The response must consist of the lines below from the one with "2.682 | 17 |" through the one with "2.610 | 17 |", exactly as they appear and with both ends kept.

Source data START

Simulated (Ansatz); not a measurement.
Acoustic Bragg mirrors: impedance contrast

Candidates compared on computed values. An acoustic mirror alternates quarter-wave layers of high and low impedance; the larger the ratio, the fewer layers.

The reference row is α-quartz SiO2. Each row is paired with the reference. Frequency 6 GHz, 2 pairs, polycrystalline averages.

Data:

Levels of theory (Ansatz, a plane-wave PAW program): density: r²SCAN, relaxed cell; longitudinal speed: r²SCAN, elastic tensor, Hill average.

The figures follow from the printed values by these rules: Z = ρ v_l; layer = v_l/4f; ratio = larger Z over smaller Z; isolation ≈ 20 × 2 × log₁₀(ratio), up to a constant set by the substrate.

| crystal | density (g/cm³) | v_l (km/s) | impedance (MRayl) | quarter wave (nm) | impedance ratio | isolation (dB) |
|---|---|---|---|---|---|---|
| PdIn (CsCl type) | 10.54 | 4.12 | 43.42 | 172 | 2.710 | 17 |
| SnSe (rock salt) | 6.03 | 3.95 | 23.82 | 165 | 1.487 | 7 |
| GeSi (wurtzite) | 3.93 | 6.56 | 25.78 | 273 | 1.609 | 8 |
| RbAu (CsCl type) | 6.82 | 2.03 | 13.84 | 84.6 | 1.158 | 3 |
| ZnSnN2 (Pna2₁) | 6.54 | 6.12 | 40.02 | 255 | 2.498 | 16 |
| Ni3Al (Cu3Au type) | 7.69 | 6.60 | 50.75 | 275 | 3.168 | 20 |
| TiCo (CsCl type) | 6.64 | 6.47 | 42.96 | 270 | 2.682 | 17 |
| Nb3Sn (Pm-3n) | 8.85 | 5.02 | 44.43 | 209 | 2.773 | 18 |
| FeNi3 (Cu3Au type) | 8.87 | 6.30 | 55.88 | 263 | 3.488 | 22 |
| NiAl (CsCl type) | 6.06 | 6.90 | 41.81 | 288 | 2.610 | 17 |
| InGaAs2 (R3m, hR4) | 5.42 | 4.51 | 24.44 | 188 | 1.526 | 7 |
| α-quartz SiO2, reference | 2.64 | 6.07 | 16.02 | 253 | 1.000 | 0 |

Source data END

Answer space
| TiCo (CsCl type) | 6.64 | 6.47 | 42.96 | 270 | 2.682 | 17 |
| Nb3Sn (Pm-3n) | 8.85 | 5.02 | 44.43 | 209 | 2.773 | 18 |
| FeNi3 (Cu3Au type) | 8.87 | 6.30 | 55.88 | 263 | 3.488 | 22 |
| NiAl (CsCl type) | 6.06 | 6.90 | 41.81 | 288 | 2.610 | 17 |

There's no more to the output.